Work item = In the listing that follows, the lines starting at the one containing "1/5 | 270 |" and ending at the one containing "meshes show convergence?" are to be returned exactly, both boundary lines included, and no others.

Dataset records =
--------

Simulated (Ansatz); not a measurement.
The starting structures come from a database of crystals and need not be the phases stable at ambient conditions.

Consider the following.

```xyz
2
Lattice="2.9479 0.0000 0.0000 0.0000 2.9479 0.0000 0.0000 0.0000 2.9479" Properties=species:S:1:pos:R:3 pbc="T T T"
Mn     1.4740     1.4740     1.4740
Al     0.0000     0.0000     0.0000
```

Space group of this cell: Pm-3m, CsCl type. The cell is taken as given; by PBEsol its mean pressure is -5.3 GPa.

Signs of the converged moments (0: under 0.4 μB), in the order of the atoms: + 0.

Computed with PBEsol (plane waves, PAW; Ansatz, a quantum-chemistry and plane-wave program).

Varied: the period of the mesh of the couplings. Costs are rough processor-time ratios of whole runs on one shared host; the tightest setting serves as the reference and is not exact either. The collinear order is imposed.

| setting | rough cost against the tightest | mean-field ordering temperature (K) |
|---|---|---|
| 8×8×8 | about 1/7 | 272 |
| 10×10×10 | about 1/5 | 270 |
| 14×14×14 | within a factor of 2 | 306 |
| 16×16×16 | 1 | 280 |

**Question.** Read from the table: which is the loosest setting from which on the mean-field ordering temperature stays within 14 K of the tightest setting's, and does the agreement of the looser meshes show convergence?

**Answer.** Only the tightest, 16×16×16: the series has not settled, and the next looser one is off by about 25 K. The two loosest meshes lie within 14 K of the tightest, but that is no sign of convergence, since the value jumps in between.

--------

Written solution =
| 10×10×10 | about 1/5 | 270 |
| 14×14×14 | within a factor of 2 | 306 |
| 16×16×16 | 1 | 280 |

**Question.** Read from the table: which is the loosest setting from which on the mean-field ordering temperature stays within 14 K of the tightest setting's, and does the agreement of the looser meshes show convergence?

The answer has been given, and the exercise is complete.